__Required action__
Start at the first line of the material. Repeat each line exactly through the one containing "Wanted: the radial", then stop.

__Study material__
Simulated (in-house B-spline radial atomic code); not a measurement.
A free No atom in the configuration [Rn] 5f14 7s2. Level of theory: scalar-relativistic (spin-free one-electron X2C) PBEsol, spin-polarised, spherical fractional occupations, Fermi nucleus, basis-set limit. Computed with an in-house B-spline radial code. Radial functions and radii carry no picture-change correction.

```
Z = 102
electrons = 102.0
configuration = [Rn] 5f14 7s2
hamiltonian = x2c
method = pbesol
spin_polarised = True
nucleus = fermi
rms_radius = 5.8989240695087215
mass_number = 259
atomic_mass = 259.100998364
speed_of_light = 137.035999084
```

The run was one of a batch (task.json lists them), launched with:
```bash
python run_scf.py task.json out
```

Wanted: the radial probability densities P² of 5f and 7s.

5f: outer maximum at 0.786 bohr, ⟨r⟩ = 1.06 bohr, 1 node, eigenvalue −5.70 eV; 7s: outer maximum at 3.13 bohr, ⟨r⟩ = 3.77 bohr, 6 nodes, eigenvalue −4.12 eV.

__Task answer__
Simulated (in-house B-spline radial atomic code); not a measurement.
A free No atom in the configuration [Rn] 5f14 7s2. Level of theory: scalar-relativistic (spin-free one-electron X2C) PBEsol, spin-polarised, spherical fractional occupations, Fermi nucleus, basis-set limit. Computed with an in-house B-spline radial code. Radial functions and radii carry no picture-change correction.

```
Z = 102
electrons = 102.0
configuration = [Rn] 5f14 7s2
hamiltonian = x2c
method = pbesol
spin_polarised = True
nucleus = fermi
rms_radius = 5.8989240695087215
mass_number = 259
atomic_mass = 259.100998364
speed_of_light = 137.035999084
```

The run was one of a batch (task.json lists them), launched with:
```bash
python run_scf.py task.json out
```

Wanted: the radial probability densities P² of 5f and 7s.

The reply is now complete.